▸ **Data supplied**
☆ ☆ ☆
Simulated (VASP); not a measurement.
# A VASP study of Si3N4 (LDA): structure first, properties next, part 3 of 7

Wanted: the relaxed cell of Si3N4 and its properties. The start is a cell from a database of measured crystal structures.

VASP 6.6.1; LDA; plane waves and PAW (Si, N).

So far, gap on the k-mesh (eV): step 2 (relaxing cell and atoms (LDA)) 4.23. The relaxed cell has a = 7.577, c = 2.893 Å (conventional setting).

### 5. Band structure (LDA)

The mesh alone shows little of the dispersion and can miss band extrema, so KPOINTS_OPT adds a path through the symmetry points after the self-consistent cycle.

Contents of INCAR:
☆ ☆ ☆

▸ **Work task**
All of the material above is to be retyped word for word.

▸ **Written answer**
Simulated (VASP); not a measurement.
# A VASP study of Si3N4 (LDA): structure first, properties next, part 3 of 7

Wanted: the relaxed cell of Si3N4 and its properties. The start is a cell from a database of measured crystal structures.

VASP 6.6.1; LDA; plane waves and PAW (Si, N).

So far, gap on the k-mesh (eV): step 2 (relaxing cell and atoms (LDA)) 4.23. The relaxed cell has a = 7.577, c = 2.893 Å (conventional setting).

### 5. Band structure (LDA)

The mesh alone shows little of the dispersion and can miss band extrema, so KPOINTS_OPT adds a path through the symmetry points after the self-consistent cycle.

Contents of INCAR:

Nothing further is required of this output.